WORK REQUEST. Repeat the entries in full. Each line must match exactly.

ENTRIES SHOWN.
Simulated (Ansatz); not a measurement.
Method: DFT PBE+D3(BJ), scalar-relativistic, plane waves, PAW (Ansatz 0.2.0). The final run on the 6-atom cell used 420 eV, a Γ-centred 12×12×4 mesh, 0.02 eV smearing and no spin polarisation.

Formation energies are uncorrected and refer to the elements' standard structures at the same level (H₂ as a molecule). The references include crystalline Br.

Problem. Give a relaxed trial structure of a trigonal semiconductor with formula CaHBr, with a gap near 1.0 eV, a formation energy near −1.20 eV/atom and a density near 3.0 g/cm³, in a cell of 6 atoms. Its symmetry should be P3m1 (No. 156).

WRITTEN REPLY.
Simulated (Ansatz); not a measurement.
Method: DFT PBE+D3(BJ), scalar-relativistic, plane waves, PAW (Ansatz 0.2.0). The final run on the 6-atom cell used 420 eV, a Γ-centred 12×12×4 mesh, 0.02 eV smearing and no spin polarisation.

Formation energies are uncorrected and refer to the elements' standard structures at the same level (H₂ as a molecule). The references include crystalline Br.

Problem. Give a relaxed trial structure of a trigonal semiconductor with formula CaHBr, with a gap near 1.0 eV, a formation energy near −1.20 eV/atom and a density near 3.0 g/cm³, in a cell of 6 atoms. Its symmetry should be P3m1 (No. 156).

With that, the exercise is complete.